# Data to examine
■ ■ ■ ■ ■

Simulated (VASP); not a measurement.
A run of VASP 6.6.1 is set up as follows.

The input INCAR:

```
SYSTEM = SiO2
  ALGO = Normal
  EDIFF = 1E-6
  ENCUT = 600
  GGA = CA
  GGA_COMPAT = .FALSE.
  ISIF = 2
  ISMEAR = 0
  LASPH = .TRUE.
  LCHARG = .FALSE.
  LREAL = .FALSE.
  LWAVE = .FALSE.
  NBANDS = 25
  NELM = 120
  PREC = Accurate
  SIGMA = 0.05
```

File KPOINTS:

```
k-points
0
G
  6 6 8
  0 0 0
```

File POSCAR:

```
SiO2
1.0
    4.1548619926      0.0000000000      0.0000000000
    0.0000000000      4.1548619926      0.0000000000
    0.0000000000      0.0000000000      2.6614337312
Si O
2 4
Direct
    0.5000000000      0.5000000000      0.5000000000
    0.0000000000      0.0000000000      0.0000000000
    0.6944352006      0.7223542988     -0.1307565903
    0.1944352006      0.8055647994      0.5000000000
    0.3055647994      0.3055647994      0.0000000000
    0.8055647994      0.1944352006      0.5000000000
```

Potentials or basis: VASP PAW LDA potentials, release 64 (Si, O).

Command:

■ ■ ■ ■ ■

# Requirement
Write the entries out again, exactly and completely.

# Answer box
Simulated (VASP); not a measurement.
A run of VASP 6.6.1 is set up as follows.

The input INCAR:

```
SYSTEM = SiO2
  ALGO = Normal
  EDIFF = 1E-6
  ENCUT = 600
  GGA = CA
  GGA_COMPAT = .FALSE.
  ISIF = 2
  ISMEAR = 0
  LASPH = .TRUE.
  LCHARG = .FALSE.
  LREAL = .FALSE.
  LWAVE = .FALSE.
  NBANDS = 25
  NELM = 120
  PREC = Accurate
  SIGMA = 0.05
```

File KPOINTS:

```
k-points
0
G
  6 6 8
  0 0 0
```

File POSCAR:

```
SiO2
1.0
    4.1548619926      0.0000000000      0.0000000000
    0.0000000000      4.1548619926      0.0000000000
    0.0000000000      0.0000000000      2.6614337312
Si O
2 4
Direct
    0.5000000000      0.5000000000      0.5000000000
    0.0000000000      0.0000000000      0.0000000000
    0.6944352006      0.7223542988     -0.1307565903
    0.1944352006      0.8055647994      0.5000000000
    0.3055647994      0.3055647994      0.0000000000
    0.8055647994      0.1944352006      0.5000000000
```

Potentials or basis: VASP PAW LDA potentials, release 64 (Si, O).

Command:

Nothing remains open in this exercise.